## Requirement
Would you please write out each entry precisely as given?

+++ Information shown +++
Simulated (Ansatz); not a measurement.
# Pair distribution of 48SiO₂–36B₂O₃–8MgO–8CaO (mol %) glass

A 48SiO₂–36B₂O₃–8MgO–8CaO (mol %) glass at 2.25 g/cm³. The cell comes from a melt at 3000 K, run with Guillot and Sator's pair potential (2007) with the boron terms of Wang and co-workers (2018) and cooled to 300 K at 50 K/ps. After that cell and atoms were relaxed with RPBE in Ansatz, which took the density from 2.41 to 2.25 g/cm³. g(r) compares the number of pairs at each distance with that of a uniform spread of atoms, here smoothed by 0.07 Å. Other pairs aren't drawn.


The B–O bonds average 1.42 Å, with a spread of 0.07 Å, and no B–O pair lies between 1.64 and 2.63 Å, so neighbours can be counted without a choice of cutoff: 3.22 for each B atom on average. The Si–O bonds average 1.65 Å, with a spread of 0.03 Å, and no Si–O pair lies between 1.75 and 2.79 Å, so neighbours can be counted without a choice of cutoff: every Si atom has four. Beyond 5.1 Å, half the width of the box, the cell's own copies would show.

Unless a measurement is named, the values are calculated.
+++

## Task answer
Simulated (Ansatz); not a measurement.
# Pair distribution of 48SiO₂–36B₂O₃–8MgO–8CaO (mol %) glass

A 48SiO₂–36B₂O₃–8MgO–8CaO (mol %) glass at 2.25 g/cm³. The cell comes from a melt at 3000 K, run with Guillot and Sator's pair potential (2007) with the boron terms of Wang and co-workers (2018) and cooled to 300 K at 50 K/ps. After that cell and atoms were relaxed with RPBE in Ansatz, which took the density from 2.41 to 2.25 g/cm³. g(r) compares the number of pairs at each distance with that of a uniform spread of atoms, here smoothed by 0.07 Å. Other pairs aren't drawn.


The B–O bonds average 1.42 Å, with a spread of 0.07 Å, and no B–O pair lies between 1.64 and 2.63 Å, so neighbours can be counted without a choice of cutoff: 3.22 for each B atom on average. The Si–O bonds average 1.65 Å, with a spread of 0.03 Å, and no Si–O pair lies between 1.75 and 2.79 Å, so neighbours can be counted without a choice of cutoff: every Si atom has four. Beyond 5.1 Å, half the width of the box, the cell's own copies would show.

Unless a measurement is named, the values are calculated.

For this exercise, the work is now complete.